* **Brief**
Print out the whole listing below exactly as it is written.

* **Data to examine**
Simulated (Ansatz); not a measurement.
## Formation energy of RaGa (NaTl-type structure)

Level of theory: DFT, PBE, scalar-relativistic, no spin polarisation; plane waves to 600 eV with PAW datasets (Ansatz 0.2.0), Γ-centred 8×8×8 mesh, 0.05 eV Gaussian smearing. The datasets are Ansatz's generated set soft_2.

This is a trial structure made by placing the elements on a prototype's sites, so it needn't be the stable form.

* **Task answer**
Simulated (Ansatz); not a measurement.
## Formation energy of RaGa (NaTl-type structure)

Level of theory: DFT, PBE, scalar-relativistic, no spin polarisation; plane waves to 600 eV with PAW datasets (Ansatz 0.2.0), Γ-centred 8×8×8 mesh, 0.05 eV Gaussian smearing. The datasets are Ansatz's generated set soft_2.

This is a trial structure made by placing the elements on a prototype's sites, so it needn't be the stable form.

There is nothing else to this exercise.